[Work order]
In this exercise, set down every entry that follows exactly as it appears.

··· Records provided

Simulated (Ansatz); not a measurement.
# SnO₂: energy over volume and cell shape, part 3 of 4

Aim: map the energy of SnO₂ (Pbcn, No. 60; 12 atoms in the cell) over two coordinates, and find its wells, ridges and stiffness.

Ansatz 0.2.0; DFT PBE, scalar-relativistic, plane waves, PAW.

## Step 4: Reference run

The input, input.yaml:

······

[Answer space]
Simulated (Ansatz); not a measurement.
# SnO₂: energy over volume and cell shape, part 3 of 4

Aim: map the energy of SnO₂ (Pbcn, No. 60; 12 atoms in the cell) over two coordinates, and find its wells, ridges and stiffness.

Ansatz 0.2.0; DFT PBE, scalar-relativistic, plane waves, PAW.

## Step 4: Reference run

The input, input.yaml:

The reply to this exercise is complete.